EXTRACTED MATERIAL:
══════════════════════════════
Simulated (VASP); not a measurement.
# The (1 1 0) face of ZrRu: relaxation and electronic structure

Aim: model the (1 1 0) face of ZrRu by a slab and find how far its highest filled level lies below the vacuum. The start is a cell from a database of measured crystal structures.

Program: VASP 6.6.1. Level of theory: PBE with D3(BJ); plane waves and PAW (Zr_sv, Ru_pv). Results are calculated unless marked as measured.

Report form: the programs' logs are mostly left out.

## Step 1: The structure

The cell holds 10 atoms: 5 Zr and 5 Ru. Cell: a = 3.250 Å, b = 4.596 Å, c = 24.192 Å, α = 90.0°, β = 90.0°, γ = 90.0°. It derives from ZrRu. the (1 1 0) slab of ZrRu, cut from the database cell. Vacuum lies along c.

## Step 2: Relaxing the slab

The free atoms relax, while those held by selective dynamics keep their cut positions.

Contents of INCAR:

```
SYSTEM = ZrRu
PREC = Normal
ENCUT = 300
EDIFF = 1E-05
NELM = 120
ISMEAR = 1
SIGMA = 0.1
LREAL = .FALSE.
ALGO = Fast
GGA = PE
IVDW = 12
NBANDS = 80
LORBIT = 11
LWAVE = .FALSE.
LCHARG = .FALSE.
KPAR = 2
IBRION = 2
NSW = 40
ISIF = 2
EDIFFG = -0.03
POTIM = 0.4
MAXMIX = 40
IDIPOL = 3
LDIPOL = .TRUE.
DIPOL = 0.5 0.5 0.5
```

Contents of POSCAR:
══════════════════════════════

Repeat the listing above exactly, line for line.

Simulated (VASP); not a measurement.
# The (1 1 0) face of ZrRu: relaxation and electronic structure

Aim: model the (1 1 0) face of ZrRu by a slab and find how far its highest filled level lies below the vacuum. The start is a cell from a database of measured crystal structures.

Program: VASP 6.6.1. Level of theory: PBE with D3(BJ); plane waves and PAW (Zr_sv, Ru_pv). Results are calculated unless marked as measured.

Report form: the programs' logs are mostly left out.

## Step 1: The structure

The cell holds 10 atoms: 5 Zr and 5 Ru. Cell: a = 3.250 Å, b = 4.596 Å, c = 24.192 Å, α = 90.0°, β = 90.0°, γ = 90.0°. It derives from ZrRu. the (1 1 0) slab of ZrRu, cut from the database cell. Vacuum lies along c.

## Step 2: Relaxing the slab

The free atoms relax, while those held by selective dynamics keep their cut positions.

Contents of INCAR:

```
SYSTEM = ZrRu
PREC = Normal
ENCUT = 300
EDIFF = 1E-05
NELM = 120
ISMEAR = 1
SIGMA = 0.1
LREAL = .FALSE.
ALGO = Fast
GGA = PE
IVDW = 12
NBANDS = 80
LORBIT = 11
LWAVE = .FALSE.
LCHARG = .FALSE.
KPAR = 2
IBRION = 2
NSW = 40
ISIF = 2
EDIFFG = -0.03
POTIM = 0.4
MAXMIX = 40
IDIPOL = 3
LDIPOL = .TRUE.
DIPOL = 0.5 0.5 0.5
```

Contents of POSCAR:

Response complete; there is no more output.